>>>>>

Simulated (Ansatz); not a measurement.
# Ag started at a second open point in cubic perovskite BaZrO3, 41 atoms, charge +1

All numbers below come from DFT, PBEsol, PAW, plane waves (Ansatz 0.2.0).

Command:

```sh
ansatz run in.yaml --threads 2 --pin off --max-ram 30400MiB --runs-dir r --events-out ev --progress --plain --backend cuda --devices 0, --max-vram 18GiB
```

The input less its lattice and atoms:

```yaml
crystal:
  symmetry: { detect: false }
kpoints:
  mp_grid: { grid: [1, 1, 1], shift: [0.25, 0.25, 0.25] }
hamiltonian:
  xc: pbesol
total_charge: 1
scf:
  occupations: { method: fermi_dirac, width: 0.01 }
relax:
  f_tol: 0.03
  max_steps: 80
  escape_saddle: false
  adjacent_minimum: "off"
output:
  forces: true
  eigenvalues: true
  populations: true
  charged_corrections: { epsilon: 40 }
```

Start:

<<<<<

- Work request
Retype the whole listing exactly.

- Your solution
Simulated (Ansatz); not a measurement.
# Ag started at a second open point in cubic perovskite BaZrO3, 41 atoms, charge +1

All numbers below come from DFT, PBEsol, PAW, plane waves (Ansatz 0.2.0).

Command:

```sh
ansatz run in.yaml --threads 2 --pin off --max-ram 30400MiB --runs-dir r --events-out ev --progress --plain --backend cuda --devices 0, --max-vram 18GiB
```

The input less its lattice and atoms:

```yaml
crystal:
  symmetry: { detect: false }
kpoints:
  mp_grid: { grid: [1, 1, 1], shift: [0.25, 0.25, 0.25] }
hamiltonian:
  xc: pbesol
total_charge: 1
scf:
  occupations: { method: fermi_dirac, width: 0.01 }
relax:
  f_tol: 0.03
  max_steps: 80
  escape_saddle: false
  adjacent_minimum: "off"
output:
  forces: true
  eigenvalues: true
  populations: true
  charged_corrections: { epsilon: 40 }
```

Start:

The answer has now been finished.